### Given data
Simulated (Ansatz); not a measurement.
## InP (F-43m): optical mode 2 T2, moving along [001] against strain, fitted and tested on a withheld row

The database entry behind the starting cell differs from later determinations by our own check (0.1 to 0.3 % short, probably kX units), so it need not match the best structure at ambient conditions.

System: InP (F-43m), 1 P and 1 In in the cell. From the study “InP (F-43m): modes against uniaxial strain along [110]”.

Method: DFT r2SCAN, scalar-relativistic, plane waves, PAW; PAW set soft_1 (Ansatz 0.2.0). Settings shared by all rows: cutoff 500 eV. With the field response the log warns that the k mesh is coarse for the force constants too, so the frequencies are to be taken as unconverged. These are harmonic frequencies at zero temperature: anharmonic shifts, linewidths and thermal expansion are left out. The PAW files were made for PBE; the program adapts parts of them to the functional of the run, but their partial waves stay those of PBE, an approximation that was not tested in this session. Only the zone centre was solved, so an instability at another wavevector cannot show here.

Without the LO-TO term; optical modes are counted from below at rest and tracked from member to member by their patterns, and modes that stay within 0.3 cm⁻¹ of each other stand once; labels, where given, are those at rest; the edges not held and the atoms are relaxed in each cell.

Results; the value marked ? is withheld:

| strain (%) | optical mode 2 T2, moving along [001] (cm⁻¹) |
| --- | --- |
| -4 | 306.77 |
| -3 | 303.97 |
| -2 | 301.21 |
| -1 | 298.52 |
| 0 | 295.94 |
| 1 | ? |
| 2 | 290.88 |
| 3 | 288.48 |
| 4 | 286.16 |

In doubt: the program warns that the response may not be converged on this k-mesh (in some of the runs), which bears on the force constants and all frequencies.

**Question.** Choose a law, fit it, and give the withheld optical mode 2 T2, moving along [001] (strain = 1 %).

### Assignment
Retype, exactly and in full, the lines above from the one containing "Results; the value" through the one containing "In doubt: the".

### Exercise result
Results; the value marked ? is withheld:

| strain (%) | optical mode 2 T2, moving along [001] (cm⁻¹) |
| --- | --- |
| -4 | 306.77 |
| -3 | 303.97 |
| -2 | 301.21 |
| -1 | 298.52 |
| 0 | 295.94 |
| 1 | ? |
| 2 | 290.88 |
| 3 | 288.48 |
| 4 | 286.16 |

In doubt: the program warns that the response may not be converged on this k-mesh (in some of the runs), which bears on the force constants and all frequencies.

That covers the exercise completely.